* * * * * * *

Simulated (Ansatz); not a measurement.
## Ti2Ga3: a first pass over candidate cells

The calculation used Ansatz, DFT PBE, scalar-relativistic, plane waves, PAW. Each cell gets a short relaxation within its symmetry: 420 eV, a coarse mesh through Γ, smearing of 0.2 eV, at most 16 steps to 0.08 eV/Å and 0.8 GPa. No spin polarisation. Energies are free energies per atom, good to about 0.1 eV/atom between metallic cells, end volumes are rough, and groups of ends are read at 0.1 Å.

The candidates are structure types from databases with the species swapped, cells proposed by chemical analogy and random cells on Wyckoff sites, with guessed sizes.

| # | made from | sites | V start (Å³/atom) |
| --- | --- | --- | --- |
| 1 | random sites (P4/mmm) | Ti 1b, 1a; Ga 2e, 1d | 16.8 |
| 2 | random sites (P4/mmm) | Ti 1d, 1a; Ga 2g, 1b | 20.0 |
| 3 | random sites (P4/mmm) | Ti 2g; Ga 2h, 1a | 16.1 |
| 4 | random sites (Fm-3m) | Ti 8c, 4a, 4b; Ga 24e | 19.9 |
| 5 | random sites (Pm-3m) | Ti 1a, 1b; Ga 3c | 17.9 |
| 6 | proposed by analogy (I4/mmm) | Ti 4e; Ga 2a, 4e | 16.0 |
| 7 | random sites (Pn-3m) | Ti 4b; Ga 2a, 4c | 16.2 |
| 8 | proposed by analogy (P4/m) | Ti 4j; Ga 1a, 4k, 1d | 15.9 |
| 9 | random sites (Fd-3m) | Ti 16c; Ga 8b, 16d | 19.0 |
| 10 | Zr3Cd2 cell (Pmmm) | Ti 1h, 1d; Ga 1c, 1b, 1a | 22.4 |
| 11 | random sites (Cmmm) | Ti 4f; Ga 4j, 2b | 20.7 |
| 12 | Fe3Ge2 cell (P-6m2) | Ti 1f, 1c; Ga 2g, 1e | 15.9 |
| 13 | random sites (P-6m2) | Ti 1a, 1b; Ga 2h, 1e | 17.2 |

* * * * * * *

**BRIEF:** Reproduce exactly the stretch of the material above that starts at the line with "3c | 17.9 |" and ends at the line with "1a | 22.4 |", both included, and nothing else.

**TASK RESULT:**
| 5 | random sites (Pm-3m) | Ti 1a, 1b; Ga 3c | 17.9 |
| 6 | proposed by analogy (I4/mmm) | Ti 4e; Ga 2a, 4e | 16.0 |
| 7 | random sites (Pn-3m) | Ti 4b; Ga 2a, 4c | 16.2 |
| 8 | proposed by analogy (P4/m) | Ti 4j; Ga 1a, 4k, 1d | 15.9 |
| 9 | random sites (Fd-3m) | Ti 16c; Ga 8b, 16d | 19.0 |
| 10 | Zr3Cd2 cell (Pmmm) | Ti 1h, 1d; Ga 1c, 1b, 1a | 22.4 |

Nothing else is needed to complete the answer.